→ Information given:
****

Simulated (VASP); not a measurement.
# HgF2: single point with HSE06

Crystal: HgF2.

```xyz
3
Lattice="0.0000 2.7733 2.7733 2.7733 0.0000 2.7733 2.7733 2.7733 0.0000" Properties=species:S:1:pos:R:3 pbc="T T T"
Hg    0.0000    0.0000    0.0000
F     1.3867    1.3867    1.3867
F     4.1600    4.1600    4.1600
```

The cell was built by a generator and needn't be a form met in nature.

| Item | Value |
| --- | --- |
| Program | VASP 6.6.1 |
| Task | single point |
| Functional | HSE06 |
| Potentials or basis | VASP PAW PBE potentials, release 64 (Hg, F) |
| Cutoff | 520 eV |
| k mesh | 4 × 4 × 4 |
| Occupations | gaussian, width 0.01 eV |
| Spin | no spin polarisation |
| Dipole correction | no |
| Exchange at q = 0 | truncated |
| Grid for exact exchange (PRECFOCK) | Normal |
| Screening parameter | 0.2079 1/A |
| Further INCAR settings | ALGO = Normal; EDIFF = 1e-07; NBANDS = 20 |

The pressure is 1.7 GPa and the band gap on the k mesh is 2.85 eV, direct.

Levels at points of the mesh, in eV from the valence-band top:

****

→ Brief:
Please repeat the records so that each one reads exactly as it does above.

→ Response area:
Simulated (VASP); not a measurement.
# HgF2: single point with HSE06

Crystal: HgF2.

```xyz
3
Lattice="0.0000 2.7733 2.7733 2.7733 0.0000 2.7733 2.7733 2.7733 0.0000" Properties=species:S:1:pos:R:3 pbc="T T T"
Hg    0.0000    0.0000    0.0000
F     1.3867    1.3867    1.3867
F     4.1600    4.1600    4.1600
```

The cell was built by a generator and needn't be a form met in nature.

| Item | Value |
| --- | --- |
| Program | VASP 6.6.1 |
| Task | single point |
| Functional | HSE06 |
| Potentials or basis | VASP PAW PBE potentials, release 64 (Hg, F) |
| Cutoff | 520 eV |
| k mesh | 4 × 4 × 4 |
| Occupations | gaussian, width 0.01 eV |
| Spin | no spin polarisation |
| Dipole correction | no |
| Exchange at q = 0 | truncated |
| Grid for exact exchange (PRECFOCK) | Normal |
| Screening parameter | 0.2079 1/A |
| Further INCAR settings | ALGO = Normal; EDIFF = 1e-07; NBANDS = 20 |

The pressure is 1.7 GPa and the band gap on the k mesh is 2.85 eV, direct.

Levels at points of the mesh, in eV from the valence-band top:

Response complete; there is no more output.